**Action item**: Exactly and in full, give the records again.

Study material: Begin

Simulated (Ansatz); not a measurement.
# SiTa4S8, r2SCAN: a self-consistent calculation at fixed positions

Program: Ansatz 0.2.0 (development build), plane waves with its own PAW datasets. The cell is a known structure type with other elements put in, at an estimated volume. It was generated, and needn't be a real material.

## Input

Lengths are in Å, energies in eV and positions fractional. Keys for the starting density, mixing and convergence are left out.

Study material: End

**Expected answer**:
Simulated (Ansatz); not a measurement.
# SiTa4S8, r2SCAN: a self-consistent calculation at fixed positions

Program: Ansatz 0.2.0 (development build), plane waves with its own PAW datasets. The cell is a known structure type with other elements put in, at an estimated volume. It was generated, and needn't be a real material.

## Input

Lengths are in Å, energies in eV and positions fractional. Keys for the starting density, mixing and convergence are left out.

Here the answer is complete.